> _WORK ITEM_
Using the entries below, output each line exactly from the first through the one that contains "These files were".

> _GIVEN RECORDS_
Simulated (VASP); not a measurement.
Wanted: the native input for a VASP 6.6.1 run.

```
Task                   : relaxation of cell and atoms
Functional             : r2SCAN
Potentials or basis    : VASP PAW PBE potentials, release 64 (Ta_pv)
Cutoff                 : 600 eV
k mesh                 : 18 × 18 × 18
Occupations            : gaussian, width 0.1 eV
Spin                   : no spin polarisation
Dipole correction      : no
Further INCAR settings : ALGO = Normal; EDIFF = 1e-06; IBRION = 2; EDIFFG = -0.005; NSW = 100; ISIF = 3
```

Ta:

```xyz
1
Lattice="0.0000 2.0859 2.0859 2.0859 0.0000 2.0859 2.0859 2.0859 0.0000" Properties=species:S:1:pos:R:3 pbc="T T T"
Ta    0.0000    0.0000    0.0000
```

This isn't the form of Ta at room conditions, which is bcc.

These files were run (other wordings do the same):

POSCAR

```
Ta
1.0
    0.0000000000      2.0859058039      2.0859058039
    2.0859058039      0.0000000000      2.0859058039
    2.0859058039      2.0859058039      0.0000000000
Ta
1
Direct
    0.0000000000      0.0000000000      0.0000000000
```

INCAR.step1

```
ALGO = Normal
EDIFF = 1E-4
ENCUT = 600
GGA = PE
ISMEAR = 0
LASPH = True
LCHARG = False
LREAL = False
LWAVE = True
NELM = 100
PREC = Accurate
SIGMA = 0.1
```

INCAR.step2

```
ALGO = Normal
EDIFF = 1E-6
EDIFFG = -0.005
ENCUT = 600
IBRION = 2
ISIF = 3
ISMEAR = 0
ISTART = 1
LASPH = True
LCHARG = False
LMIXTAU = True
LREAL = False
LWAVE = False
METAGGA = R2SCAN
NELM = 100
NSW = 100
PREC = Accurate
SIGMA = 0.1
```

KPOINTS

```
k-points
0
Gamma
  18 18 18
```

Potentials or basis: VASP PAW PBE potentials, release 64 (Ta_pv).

> _EXPECTED ANSWER_
Simulated (VASP); not a measurement.
Wanted: the native input for a VASP 6.6.1 run.

```
Task                   : relaxation of cell and atoms
Functional             : r2SCAN
Potentials or basis    : VASP PAW PBE potentials, release 64 (Ta_pv)
Cutoff                 : 600 eV
k mesh                 : 18 × 18 × 18
Occupations            : gaussian, width 0.1 eV
Spin                   : no spin polarisation
Dipole correction      : no
Further INCAR settings : ALGO = Normal; EDIFF = 1e-06; IBRION = 2; EDIFFG = -0.005; NSW = 100; ISIF = 3
```

Ta:

```xyz
1
Lattice="0.0000 2.0859 2.0859 2.0859 0.0000 2.0859 2.0859 2.0859 0.0000" Properties=species:S:1:pos:R:3 pbc="T T T"
Ta    0.0000    0.0000    0.0000
```

This isn't the form of Ta at room conditions, which is bcc.

These files were run (other wordings do the same):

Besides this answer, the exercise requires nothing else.